» **REQUIRED ACTION**:
Reproduce every entry exactly.

» **RECORDS PROVIDED**:
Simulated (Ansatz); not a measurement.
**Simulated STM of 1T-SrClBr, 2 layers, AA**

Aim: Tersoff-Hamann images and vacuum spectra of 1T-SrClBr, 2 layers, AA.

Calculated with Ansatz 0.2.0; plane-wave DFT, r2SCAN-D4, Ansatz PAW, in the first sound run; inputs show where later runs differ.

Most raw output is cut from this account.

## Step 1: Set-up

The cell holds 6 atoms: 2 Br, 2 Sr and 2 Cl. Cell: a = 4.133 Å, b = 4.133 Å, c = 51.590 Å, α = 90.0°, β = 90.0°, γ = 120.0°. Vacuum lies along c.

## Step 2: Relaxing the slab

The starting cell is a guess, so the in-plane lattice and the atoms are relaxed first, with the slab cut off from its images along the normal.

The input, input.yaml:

» **ANSWER SPACE**:
Simulated (Ansatz); not a measurement.
**Simulated STM of 1T-SrClBr, 2 layers, AA**

Aim: Tersoff-Hamann images and vacuum spectra of 1T-SrClBr, 2 layers, AA.

Calculated with Ansatz 0.2.0; plane-wave DFT, r2SCAN-D4, Ansatz PAW, in the first sound run; inputs show where later runs differ.

Most raw output is cut from this account.

## Step 1: Set-up

The cell holds 6 atoms: 2 Br, 2 Sr and 2 Cl. Cell: a = 4.133 Å, b = 4.133 Å, c = 51.590 Å, α = 90.0°, β = 90.0°, γ = 120.0°. Vacuum lies along c.

## Step 2: Relaxing the slab

The starting cell is a guess, so the in-plane lattice and the atoms are relaxed first, with the slab cut off from its images along the normal.

The input, input.yaml:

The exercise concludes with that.